Exercise –
The answer must consist of the records, repeated exactly.

[Start of section]
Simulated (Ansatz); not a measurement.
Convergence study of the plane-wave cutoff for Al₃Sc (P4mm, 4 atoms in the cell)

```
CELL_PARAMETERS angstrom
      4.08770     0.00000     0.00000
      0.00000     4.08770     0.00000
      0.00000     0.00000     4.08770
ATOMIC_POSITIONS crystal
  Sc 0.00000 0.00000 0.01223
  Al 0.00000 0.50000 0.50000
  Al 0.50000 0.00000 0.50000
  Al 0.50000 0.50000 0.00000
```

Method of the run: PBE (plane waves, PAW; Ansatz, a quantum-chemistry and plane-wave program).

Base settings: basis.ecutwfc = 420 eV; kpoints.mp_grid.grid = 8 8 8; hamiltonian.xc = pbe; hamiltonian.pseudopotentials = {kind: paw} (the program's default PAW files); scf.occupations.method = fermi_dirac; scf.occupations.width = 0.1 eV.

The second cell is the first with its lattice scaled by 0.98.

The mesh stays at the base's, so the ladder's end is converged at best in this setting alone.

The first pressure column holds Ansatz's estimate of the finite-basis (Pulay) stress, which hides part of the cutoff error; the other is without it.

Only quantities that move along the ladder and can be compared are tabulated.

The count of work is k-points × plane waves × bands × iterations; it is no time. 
[End of section]

Task result –
Simulated (Ansatz); not a measurement.
Convergence study of the plane-wave cutoff for Al₃Sc (P4mm, 4 atoms in the cell)

```
CELL_PARAMETERS angstrom
      4.08770     0.00000     0.00000
      0.00000     4.08770     0.00000
      0.00000     0.00000     4.08770
ATOMIC_POSITIONS crystal
  Sc 0.00000 0.00000 0.01223
  Al 0.00000 0.50000 0.50000
  Al 0.50000 0.00000 0.50000
  Al 0.50000 0.50000 0.00000
```

Method of the run: PBE (plane waves, PAW; Ansatz, a quantum-chemistry and plane-wave program).

Base settings: basis.ecutwfc = 420 eV; kpoints.mp_grid.grid = 8 8 8; hamiltonian.xc = pbe; hamiltonian.pseudopotentials = {kind: paw} (the program's default PAW files); scf.occupations.method = fermi_dirac; scf.occupations.width = 0.1 eV.

The second cell is the first with its lattice scaled by 0.98.

The mesh stays at the base's, so the ladder's end is converged at best in this setting alone.

The first pressure column holds Ansatz's estimate of the finite-basis (Pulay) stress, which hides part of the cutoff error; the other is without it.

Only quantities that move along the ladder and can be compared are tabulated.

The count of work is k-points × plane waves × bands × iterations; it is no time. 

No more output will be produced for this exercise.